WORK INSTRUCTION —
Reproduce only the lines of the material below that start at the line containing "- Free energy: -29453.4359" and stop at the line containing "-10.8 | -1.62 |". Keep both end lines.

▬▬▬
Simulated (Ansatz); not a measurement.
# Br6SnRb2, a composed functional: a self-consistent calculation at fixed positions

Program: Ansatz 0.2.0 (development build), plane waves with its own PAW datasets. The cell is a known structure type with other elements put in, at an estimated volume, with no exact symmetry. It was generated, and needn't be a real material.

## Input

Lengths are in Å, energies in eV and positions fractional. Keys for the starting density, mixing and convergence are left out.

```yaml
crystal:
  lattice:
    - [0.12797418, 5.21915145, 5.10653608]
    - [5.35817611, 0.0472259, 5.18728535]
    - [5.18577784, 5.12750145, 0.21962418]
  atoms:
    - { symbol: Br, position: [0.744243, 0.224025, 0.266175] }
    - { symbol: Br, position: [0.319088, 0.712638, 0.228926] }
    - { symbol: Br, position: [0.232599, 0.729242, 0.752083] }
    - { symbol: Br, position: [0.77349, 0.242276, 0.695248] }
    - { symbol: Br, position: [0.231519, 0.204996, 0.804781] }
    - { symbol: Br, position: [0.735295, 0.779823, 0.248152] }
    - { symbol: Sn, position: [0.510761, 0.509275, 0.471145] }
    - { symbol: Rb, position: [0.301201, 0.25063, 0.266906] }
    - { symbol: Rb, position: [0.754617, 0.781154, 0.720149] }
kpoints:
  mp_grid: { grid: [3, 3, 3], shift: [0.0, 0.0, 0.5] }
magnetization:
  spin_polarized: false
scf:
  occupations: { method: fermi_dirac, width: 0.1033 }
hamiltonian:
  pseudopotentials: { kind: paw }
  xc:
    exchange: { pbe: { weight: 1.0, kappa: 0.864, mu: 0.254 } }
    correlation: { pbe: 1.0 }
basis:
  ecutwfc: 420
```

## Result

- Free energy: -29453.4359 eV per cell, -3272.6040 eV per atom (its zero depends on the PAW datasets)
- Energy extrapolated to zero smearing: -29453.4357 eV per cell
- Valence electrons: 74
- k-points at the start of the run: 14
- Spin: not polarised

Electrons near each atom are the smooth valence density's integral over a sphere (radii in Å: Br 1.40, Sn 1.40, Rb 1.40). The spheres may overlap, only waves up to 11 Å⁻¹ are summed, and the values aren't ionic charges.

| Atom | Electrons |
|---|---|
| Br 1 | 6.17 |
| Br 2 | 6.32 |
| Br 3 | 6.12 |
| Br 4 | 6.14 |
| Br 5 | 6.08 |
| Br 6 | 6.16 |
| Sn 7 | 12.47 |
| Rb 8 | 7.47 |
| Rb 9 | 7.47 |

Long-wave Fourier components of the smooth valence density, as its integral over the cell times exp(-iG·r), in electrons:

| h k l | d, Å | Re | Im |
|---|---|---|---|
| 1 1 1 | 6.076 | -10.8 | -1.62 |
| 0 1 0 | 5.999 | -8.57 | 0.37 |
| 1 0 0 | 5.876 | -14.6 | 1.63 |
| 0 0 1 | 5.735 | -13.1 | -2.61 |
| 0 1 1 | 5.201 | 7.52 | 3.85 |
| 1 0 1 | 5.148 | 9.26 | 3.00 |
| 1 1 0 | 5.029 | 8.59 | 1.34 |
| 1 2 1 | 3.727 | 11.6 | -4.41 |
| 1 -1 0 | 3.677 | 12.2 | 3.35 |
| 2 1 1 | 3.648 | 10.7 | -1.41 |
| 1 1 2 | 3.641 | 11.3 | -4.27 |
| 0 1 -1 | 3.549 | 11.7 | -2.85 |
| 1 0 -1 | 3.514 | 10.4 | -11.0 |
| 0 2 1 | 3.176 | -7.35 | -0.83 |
▬▬▬

EXERCISE OUTPUT —
- Free energy: -29453.4359 eV per cell, -3272.6040 eV per atom (its zero depends on the PAW datasets)
- Energy extrapolated to zero smearing: -29453.4357 eV per cell
- Valence electrons: 74
- k-points at the start of the run: 14
- Spin: not polarised

Electrons near each atom are the smooth valence density's integral over a sphere (radii in Å: Br 1.40, Sn 1.40, Rb 1.40). The spheres may overlap, only waves up to 11 Å⁻¹ are summed, and the values aren't ionic charges.

| Atom | Electrons |
|---|---|
| Br 1 | 6.17 |
| Br 2 | 6.32 |
| Br 3 | 6.12 |
| Br 4 | 6.14 |
| Br 5 | 6.08 |
| Br 6 | 6.16 |
| Sn 7 | 12.47 |
| Rb 8 | 7.47 |
| Rb 9 | 7.47 |

Long-wave Fourier components of the smooth valence density, as its integral over the cell times exp(-iG·r), in electrons:

| h k l | d, Å | Re | Im |
|---|---|---|---|
| 1 1 1 | 6.076 | -10.8 | -1.62 |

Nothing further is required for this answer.